Supplied entries:
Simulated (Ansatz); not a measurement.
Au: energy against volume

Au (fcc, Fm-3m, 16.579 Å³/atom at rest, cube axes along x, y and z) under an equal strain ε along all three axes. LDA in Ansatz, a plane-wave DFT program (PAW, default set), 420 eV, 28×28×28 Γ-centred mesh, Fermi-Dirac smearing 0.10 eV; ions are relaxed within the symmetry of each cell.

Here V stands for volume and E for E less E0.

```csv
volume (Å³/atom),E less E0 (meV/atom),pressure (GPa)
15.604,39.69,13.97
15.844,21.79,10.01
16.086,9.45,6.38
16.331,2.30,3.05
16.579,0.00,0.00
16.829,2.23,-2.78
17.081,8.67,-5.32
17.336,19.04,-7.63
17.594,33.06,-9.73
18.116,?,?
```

Required action: Your answer must be the lines above, unchanged, from the first one through the line that holds "Au: energy against volume", inclusive, and no others.

Expected answer:
Simulated (Ansatz); not a measurement.
Au: energy against volume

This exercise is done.